________________

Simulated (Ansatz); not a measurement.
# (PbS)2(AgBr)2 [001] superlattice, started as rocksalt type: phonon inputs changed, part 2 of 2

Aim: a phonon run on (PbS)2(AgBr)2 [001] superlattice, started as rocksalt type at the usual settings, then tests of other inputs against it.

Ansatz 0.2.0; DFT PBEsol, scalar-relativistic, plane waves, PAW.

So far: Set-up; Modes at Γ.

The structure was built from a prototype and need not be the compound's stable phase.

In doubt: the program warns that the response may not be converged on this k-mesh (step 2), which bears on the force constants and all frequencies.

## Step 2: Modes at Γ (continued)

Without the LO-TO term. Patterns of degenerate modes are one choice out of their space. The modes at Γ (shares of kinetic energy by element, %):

________________

Requirement: Could the data above be returned exactly as it stands?

Result:
Simulated (Ansatz); not a measurement.
# (PbS)2(AgBr)2 [001] superlattice, started as rocksalt type: phonon inputs changed, part 2 of 2

Aim: a phonon run on (PbS)2(AgBr)2 [001] superlattice, started as rocksalt type at the usual settings, then tests of other inputs against it.

Ansatz 0.2.0; DFT PBEsol, scalar-relativistic, plane waves, PAW.

So far: Set-up; Modes at Γ.

The structure was built from a prototype and need not be the compound's stable phase.

In doubt: the program warns that the response may not be converged on this k-mesh (step 2), which bears on the force constants and all frequencies.

## Step 2: Modes at Γ (continued)

Without the LO-TO term. Patterns of degenerate modes are one choice out of their space. The modes at Γ (shares of kinetic energy by element, %):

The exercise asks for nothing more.